Assigned task
After finding the line with "The calculation used" in the entries below, retype exactly each line from there through the line with "### What follows", including that final line.

::::::

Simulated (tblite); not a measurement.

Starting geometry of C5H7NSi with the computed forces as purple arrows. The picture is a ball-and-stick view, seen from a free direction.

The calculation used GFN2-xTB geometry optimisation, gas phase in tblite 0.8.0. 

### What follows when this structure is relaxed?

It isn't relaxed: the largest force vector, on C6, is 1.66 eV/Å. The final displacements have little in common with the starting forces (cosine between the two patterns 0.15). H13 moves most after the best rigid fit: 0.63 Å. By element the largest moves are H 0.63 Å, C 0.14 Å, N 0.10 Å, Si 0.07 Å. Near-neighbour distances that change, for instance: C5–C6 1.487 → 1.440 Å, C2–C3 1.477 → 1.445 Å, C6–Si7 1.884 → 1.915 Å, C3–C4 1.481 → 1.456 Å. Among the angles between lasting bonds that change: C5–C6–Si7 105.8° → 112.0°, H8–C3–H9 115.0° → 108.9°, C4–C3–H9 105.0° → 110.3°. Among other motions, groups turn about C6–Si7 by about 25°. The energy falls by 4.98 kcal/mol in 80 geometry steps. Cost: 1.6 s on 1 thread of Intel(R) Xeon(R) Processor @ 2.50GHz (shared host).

::::::

Task answer
The calculation used GFN2-xTB geometry optimisation, gas phase in tblite 0.8.0. 

### What follows when this structure is relaxed?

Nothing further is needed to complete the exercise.